**Activity:** Exactly the lines from the opening of the records through the line containing "The input as" should be copied, with both included.

**Data under study:**
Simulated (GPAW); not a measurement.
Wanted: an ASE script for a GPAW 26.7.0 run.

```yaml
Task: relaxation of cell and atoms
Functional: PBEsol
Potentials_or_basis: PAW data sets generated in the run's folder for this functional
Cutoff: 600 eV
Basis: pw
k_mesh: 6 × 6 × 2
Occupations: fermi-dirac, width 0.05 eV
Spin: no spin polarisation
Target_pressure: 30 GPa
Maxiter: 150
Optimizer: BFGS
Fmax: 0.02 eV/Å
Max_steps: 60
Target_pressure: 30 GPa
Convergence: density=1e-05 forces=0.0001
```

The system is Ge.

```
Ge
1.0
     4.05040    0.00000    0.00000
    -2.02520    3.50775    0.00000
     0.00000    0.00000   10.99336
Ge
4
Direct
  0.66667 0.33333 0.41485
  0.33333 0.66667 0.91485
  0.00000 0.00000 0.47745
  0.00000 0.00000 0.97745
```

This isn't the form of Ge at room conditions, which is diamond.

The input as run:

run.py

**Exercise solution:**
Simulated (GPAW); not a measurement.
Wanted: an ASE script for a GPAW 26.7.0 run.

```yaml
Task: relaxation of cell and atoms
Functional: PBEsol
Potentials_or_basis: PAW data sets generated in the run's folder for this functional
Cutoff: 600 eV
Basis: pw
k_mesh: 6 × 6 × 2
Occupations: fermi-dirac, width 0.05 eV
Spin: no spin polarisation
Target_pressure: 30 GPa
Maxiter: 150
Optimizer: BFGS
Fmax: 0.02 eV/Å
Max_steps: 60
Target_pressure: 30 GPa
Convergence: density=1e-05 forces=0.0001
```

The system is Ge.

```
Ge
1.0
     4.05040    0.00000    0.00000
    -2.02520    3.50775    0.00000
     0.00000    0.00000   10.99336
Ge
4
Direct
  0.66667 0.33333 0.41485
  0.33333 0.66667 0.91485
  0.00000 0.00000 0.47745
  0.00000 0.00000 0.97745
```

This isn't the form of Ge at room conditions, which is diamond.

The input as run:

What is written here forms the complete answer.